* _TASK ITEM_
Give again, word for word, each line from the top of the listing through the line that holds "Aim: the single".

* _INFORMATION PROVIDED_
**********

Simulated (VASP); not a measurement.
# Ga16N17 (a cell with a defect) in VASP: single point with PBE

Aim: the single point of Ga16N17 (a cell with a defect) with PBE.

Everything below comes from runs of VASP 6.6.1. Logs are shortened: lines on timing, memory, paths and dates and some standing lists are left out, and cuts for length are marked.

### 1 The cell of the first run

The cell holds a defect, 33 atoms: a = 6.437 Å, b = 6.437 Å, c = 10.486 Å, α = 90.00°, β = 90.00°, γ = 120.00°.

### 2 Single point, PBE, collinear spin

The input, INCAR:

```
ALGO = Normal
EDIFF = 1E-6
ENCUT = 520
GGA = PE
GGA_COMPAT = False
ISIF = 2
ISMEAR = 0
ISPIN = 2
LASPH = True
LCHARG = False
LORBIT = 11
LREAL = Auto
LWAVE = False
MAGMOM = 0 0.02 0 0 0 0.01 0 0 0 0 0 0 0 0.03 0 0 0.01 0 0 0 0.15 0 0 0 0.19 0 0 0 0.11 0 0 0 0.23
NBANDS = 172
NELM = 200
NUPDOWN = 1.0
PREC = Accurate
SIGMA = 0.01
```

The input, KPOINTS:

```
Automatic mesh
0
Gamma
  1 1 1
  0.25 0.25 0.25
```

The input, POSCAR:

**********

* _ANSWER SPACE_
Simulated (VASP); not a measurement.
# Ga16N17 (a cell with a defect) in VASP: single point with PBE

Aim: the single point of Ga16N17 (a cell with a defect) with PBE.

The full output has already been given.